→ Listed entries
_ _ _ _

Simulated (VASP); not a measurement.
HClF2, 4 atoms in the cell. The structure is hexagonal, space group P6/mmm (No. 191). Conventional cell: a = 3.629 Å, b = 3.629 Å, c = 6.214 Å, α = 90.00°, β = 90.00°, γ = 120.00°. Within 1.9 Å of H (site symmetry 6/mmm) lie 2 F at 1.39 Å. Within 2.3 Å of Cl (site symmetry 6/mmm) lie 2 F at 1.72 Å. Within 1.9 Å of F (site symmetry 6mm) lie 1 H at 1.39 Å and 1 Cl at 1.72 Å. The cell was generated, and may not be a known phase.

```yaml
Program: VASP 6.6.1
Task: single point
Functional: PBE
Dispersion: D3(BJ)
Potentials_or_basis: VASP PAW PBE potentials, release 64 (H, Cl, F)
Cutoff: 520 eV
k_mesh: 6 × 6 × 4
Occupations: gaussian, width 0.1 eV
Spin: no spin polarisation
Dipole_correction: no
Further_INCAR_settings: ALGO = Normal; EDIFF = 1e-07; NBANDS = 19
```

_ _ _ _

Reproduce all of the records exactly.

→ Task solution
Simulated (VASP); not a measurement.
HClF2, 4 atoms in the cell. The structure is hexagonal, space group P6/mmm (No. 191). Conventional cell: a = 3.629 Å, b = 3.629 Å, c = 6.214 Å, α = 90.00°, β = 90.00°, γ = 120.00°. Within 1.9 Å of H (site symmetry 6/mmm) lie 2 F at 1.39 Å. Within 2.3 Å of Cl (site symmetry 6/mmm) lie 2 F at 1.72 Å. Within 1.9 Å of F (site symmetry 6mm) lie 1 H at 1.39 Å and 1 Cl at 1.72 Å. The cell was generated, and may not be a known phase.

```yaml
Program: VASP 6.6.1
Task: single point
Functional: PBE
Dispersion: D3(BJ)
Potentials_or_basis: VASP PAW PBE potentials, release 64 (H, Cl, F)
Cutoff: 520 eV
k_mesh: 6 × 6 × 4
Occupations: gaussian, width 0.1 eV
Spin: no spin polarisation
Dipole_correction: no
Further_INCAR_settings: ALGO = Normal; EDIFF = 1e-07; NBANDS = 19
```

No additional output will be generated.